-- -- --

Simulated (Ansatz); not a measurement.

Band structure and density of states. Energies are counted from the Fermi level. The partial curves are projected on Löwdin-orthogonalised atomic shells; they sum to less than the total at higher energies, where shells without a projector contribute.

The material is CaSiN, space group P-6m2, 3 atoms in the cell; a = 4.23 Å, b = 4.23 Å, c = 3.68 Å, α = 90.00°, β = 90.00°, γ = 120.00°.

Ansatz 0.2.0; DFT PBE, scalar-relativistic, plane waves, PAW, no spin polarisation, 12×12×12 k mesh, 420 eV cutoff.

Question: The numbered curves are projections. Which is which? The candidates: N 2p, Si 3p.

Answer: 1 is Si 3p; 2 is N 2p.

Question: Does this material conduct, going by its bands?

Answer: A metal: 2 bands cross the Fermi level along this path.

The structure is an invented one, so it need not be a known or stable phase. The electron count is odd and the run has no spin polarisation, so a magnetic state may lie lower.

-- -- --

Please copy out each record, character for character.

Simulated (Ansatz); not a measurement.

Band structure and density of states. Energies are counted from the Fermi level. The partial curves are projected on Löwdin-orthogonalised atomic shells; they sum to less than the total at higher energies, where shells without a projector contribute.

The material is CaSiN, space group P-6m2, 3 atoms in the cell; a = 4.23 Å, b = 4.23 Å, c = 3.68 Å, α = 90.00°, β = 90.00°, γ = 120.00°.

Ansatz 0.2.0; DFT PBE, scalar-relativistic, plane waves, PAW, no spin polarisation, 12×12×12 k mesh, 420 eV cutoff.

Question: The numbered curves are projections. Which is which? The candidates: N 2p, Si 3p.

Answer: 1 is Si 3p; 2 is N 2p.

Question: Does this material conduct, going by its bands?

Answer: A metal: 2 bands cross the Fermi level along this path.

The structure is an invented one, so it need not be a known or stable phase. The electron count is odd and the run has no spin polarisation, so a magnetic state may lie lower.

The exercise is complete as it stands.